## Requirement
Using the data below, output the first line and every line after it up to and including the line containing "Task: A single", exactly as written and with nothing added.

## Data provided
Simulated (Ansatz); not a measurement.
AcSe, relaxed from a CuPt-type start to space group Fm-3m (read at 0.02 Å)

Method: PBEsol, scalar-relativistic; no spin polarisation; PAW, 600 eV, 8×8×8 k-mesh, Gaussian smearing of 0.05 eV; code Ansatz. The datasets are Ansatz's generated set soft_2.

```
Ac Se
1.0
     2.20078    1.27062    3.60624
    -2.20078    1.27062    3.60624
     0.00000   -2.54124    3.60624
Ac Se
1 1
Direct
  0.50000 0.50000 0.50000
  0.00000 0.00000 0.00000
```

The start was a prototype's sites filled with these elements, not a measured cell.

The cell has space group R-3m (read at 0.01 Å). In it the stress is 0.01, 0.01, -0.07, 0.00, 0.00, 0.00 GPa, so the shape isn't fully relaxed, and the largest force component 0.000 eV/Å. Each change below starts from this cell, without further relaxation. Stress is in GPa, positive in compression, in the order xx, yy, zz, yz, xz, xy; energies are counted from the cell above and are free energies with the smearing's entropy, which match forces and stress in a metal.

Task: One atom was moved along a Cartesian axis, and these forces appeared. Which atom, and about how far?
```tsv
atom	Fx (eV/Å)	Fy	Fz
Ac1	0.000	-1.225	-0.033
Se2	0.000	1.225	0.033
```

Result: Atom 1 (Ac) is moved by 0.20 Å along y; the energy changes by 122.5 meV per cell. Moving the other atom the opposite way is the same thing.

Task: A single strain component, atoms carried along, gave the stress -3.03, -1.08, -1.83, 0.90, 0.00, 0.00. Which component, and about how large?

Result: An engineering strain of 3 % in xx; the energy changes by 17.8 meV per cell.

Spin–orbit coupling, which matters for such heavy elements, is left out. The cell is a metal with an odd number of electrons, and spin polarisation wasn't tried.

## Written response
Simulated (Ansatz); not a measurement.
AcSe, relaxed from a CuPt-type start to space group Fm-3m (read at 0.02 Å)

Method: PBEsol, scalar-relativistic; no spin polarisation; PAW, 600 eV, 8×8×8 k-mesh, Gaussian smearing of 0.05 eV; code Ansatz. The datasets are Ansatz's generated set soft_2.

```
Ac Se
1.0
     2.20078    1.27062    3.60624
    -2.20078    1.27062    3.60624
     0.00000   -2.54124    3.60624
Ac Se
1 1
Direct
  0.50000 0.50000 0.50000
  0.00000 0.00000 0.00000
```

The start was a prototype's sites filled with these elements, not a measured cell.

The cell has space group R-3m (read at 0.01 Å). In it the stress is 0.01, 0.01, -0.07, 0.00, 0.00, 0.00 GPa, so the shape isn't fully relaxed, and the largest force component 0.000 eV/Å. Each change below starts from this cell, without further relaxation. Stress is in GPa, positive in compression, in the order xx, yy, zz, yz, xz, xy; energies are counted from the cell above and are free energies with the smearing's entropy, which match forces and stress in a metal.

Task: One atom was moved along a Cartesian axis, and these forces appeared. Which atom, and about how far?
```tsv
atom	Fx (eV/Å)	Fy	Fz
Ac1	0.000	-1.225	-0.033
Se2	0.000	1.225	0.033
```

Result: Atom 1 (Ac) is moved by 0.20 Å along y; the energy changes by 122.5 meV per cell. Moving the other atom the opposite way is the same thing.

Task: A single strain component, atoms carried along, gave the stress -3.03, -1.08, -1.83, 0.90, 0.00, 0.00. Which component, and about how large?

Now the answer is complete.